→ **RECORD SET**:
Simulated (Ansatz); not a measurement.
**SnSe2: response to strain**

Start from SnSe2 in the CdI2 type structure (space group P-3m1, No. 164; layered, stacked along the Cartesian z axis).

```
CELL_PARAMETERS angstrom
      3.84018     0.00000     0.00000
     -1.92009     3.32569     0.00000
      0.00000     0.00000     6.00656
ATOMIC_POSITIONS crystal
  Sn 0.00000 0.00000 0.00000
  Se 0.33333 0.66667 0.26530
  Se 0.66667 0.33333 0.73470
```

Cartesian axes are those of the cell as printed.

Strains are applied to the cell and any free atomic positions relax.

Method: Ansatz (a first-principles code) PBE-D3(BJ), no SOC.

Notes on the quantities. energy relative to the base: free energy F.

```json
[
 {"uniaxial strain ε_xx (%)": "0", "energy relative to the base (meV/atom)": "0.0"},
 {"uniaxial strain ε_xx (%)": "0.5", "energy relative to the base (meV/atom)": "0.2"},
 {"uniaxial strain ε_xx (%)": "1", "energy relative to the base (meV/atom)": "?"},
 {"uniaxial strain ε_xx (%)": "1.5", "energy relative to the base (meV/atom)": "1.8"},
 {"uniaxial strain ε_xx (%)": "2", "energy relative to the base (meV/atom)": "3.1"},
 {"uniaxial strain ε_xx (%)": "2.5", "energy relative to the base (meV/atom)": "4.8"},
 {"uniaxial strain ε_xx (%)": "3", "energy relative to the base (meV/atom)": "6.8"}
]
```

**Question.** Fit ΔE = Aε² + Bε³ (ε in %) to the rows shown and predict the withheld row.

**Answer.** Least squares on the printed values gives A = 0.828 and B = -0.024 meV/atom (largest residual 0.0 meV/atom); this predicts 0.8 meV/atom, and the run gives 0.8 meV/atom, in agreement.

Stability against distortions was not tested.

→ **WORK INSTRUCTION**: Copy out the data above word for word, starting at its first line and ending with the line that contains "meV/atom, in agreement.".

→ **EXERCISE SOLUTION**:
Simulated (Ansatz); not a measurement.
**SnSe2: response to strain**

Start from SnSe2 in the CdI2 type structure (space group P-3m1, No. 164; layered, stacked along the Cartesian z axis).

```
CELL_PARAMETERS angstrom
      3.84018     0.00000     0.00000
     -1.92009     3.32569     0.00000
      0.00000     0.00000     6.00656
ATOMIC_POSITIONS crystal
  Sn 0.00000 0.00000 0.00000
  Se 0.33333 0.66667 0.26530
  Se 0.66667 0.33333 0.73470
```

Cartesian axes are those of the cell as printed.

Strains are applied to the cell and any free atomic positions relax.

Method: Ansatz (a first-principles code) PBE-D3(BJ), no SOC.

Notes on the quantities. energy relative to the base: free energy F.

```json
[
 {"uniaxial strain ε_xx (%)": "0", "energy relative to the base (meV/atom)": "0.0"},
 {"uniaxial strain ε_xx (%)": "0.5", "energy relative to the base (meV/atom)": "0.2"},
 {"uniaxial strain ε_xx (%)": "1", "energy relative to the base (meV/atom)": "?"},
 {"uniaxial strain ε_xx (%)": "1.5", "energy relative to the base (meV/atom)": "1.8"},
 {"uniaxial strain ε_xx (%)": "2", "energy relative to the base (meV/atom)": "3.1"},
 {"uniaxial strain ε_xx (%)": "2.5", "energy relative to the base (meV/atom)": "4.8"},
 {"uniaxial strain ε_xx (%)": "3", "energy relative to the base (meV/atom)": "6.8"}
]
```

**Question.** Fit ΔE = Aε² + Bε³ (ε in %) to the rows shown and predict the withheld row.

**Answer.** Least squares on the printed values gives A = 0.828 and B = -0.024 meV/atom (largest residual 0.0 meV/atom); this predicts 0.8 meV/atom, and the run gives 0.8 meV/atom, in agreement.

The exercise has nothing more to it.